* [SOURCE INFORMATION]:
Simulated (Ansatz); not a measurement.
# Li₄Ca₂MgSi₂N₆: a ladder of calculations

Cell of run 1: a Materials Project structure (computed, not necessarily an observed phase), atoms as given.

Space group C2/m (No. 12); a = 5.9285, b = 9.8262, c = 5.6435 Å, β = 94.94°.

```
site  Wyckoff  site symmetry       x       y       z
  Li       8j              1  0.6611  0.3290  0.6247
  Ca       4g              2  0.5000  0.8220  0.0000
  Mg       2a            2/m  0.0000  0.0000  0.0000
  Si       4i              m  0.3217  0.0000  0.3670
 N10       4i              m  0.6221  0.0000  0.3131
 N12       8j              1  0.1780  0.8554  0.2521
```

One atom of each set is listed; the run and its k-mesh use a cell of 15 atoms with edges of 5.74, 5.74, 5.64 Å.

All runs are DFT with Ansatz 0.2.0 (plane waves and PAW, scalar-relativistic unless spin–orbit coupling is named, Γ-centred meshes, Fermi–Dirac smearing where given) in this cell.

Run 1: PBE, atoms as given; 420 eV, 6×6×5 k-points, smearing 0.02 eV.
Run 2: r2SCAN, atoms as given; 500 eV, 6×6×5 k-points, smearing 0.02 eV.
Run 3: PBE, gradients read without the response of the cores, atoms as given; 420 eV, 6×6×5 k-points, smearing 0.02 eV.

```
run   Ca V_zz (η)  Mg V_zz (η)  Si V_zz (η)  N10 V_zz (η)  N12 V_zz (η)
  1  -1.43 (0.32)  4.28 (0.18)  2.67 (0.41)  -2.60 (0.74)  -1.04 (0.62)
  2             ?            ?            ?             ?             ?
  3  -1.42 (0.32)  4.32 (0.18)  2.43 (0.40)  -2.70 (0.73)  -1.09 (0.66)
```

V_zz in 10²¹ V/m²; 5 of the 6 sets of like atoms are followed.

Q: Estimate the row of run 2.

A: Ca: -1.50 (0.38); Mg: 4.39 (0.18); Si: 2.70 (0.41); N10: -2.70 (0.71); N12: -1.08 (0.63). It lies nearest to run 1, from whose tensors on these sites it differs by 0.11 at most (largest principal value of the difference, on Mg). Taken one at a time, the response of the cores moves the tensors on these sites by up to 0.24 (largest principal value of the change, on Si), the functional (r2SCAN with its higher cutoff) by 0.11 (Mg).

* [ACTION ITEM]: Take from the material above the lines running from the one with "Space group C2/m" through the one with "All runs are", and repeat them exactly, with nothing else.

* [TASK RESPONSE]:
Space group C2/m (No. 12); a = 5.9285, b = 9.8262, c = 5.6435 Å, β = 94.94°.

```
site  Wyckoff  site symmetry       x       y       z
  Li       8j              1  0.6611  0.3290  0.6247
  Ca       4g              2  0.5000  0.8220  0.0000
  Mg       2a            2/m  0.0000  0.0000  0.0000
  Si       4i              m  0.3217  0.0000  0.3670
 N10       4i              m  0.6221  0.0000  0.3131
 N12       8j              1  0.1780  0.8554  0.2521
```

One atom of each set is listed; the run and its k-mesh use a cell of 15 atoms with edges of 5.74, 5.74, 5.64 Å.

All runs are DFT with Ansatz 0.2.0 (plane waves and PAW, scalar-relativistic unless spin–orbit coupling is named, Γ-centred meshes, Fermi–Dirac smearing where given) in this cell.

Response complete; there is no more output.